Task item
Copy out each record below, exactly as given.

START Dataset excerpts

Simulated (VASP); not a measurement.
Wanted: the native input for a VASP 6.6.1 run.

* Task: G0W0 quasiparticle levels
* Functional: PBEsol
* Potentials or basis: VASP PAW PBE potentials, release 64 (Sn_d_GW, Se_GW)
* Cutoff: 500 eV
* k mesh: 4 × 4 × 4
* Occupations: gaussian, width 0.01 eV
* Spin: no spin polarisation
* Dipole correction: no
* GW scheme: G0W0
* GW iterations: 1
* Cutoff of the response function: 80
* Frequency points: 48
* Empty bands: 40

END Dataset excerpts

Answer section
Simulated (VASP); not a measurement.
Wanted: the native input for a VASP 6.6.1 run.

* Task: G0W0 quasiparticle levels
* Functional: PBEsol
* Potentials or basis: VASP PAW PBE potentials, release 64 (Sn_d_GW, Se_GW)
* Cutoff: 500 eV
* k mesh: 4 × 4 × 4
* Occupations: gaussian, width 0.01 eV
* Spin: no spin polarisation
* Dipole correction: no
* GW scheme: G0W0
* GW iterations: 1
* Cutoff of the response function: 80
* Frequency points: 48
* Empty bands: 40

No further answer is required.